Data extracts.
+ + + + + + +

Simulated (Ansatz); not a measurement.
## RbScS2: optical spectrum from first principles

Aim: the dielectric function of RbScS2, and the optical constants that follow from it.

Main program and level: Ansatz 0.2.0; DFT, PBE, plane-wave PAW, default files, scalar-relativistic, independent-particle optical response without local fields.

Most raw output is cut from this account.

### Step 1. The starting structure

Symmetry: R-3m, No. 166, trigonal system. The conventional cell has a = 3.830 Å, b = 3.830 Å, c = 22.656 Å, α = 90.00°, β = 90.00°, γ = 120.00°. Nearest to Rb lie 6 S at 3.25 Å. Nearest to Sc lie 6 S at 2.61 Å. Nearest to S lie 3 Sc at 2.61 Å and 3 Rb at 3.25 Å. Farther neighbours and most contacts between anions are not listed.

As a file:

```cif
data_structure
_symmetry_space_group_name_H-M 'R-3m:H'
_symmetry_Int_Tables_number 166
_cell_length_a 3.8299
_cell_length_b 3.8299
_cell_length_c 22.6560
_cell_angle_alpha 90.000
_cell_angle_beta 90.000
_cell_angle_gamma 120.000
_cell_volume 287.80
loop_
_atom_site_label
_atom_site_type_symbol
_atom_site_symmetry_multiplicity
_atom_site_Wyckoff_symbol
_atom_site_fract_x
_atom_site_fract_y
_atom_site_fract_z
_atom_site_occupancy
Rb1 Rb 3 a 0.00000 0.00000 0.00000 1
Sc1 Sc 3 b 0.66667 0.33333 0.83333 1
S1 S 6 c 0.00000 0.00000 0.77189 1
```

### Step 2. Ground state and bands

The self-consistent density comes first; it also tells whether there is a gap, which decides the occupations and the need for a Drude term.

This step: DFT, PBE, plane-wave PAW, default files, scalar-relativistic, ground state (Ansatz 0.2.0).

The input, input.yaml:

+ + + + + + +

Work request.
Give the lines of the material above again, exactly, from its first line through the line that contains "Symmetry: R-3m, No." and no further.

Task response.
Simulated (Ansatz); not a measurement.
## RbScS2: optical spectrum from first principles

Aim: the dielectric function of RbScS2, and the optical constants that follow from it.

Main program and level: Ansatz 0.2.0; DFT, PBE, plane-wave PAW, default files, scalar-relativistic, independent-particle optical response without local fields.

Most raw output is cut from this account.

### Step 1. The starting structure

Symmetry: R-3m, No. 166, trigonal system. The conventional cell has a = 3.830 Å, b = 3.830 Å, c = 22.656 Å, α = 90.00°, β = 90.00°, γ = 120.00°. Nearest to Rb lie 6 S at 3.25 Å. Nearest to Sc lie 6 S at 2.61 Å. Nearest to S lie 3 Sc at 2.61 Å and 3 Rb at 3.25 Å. Farther neighbours and most contacts between anions are not listed.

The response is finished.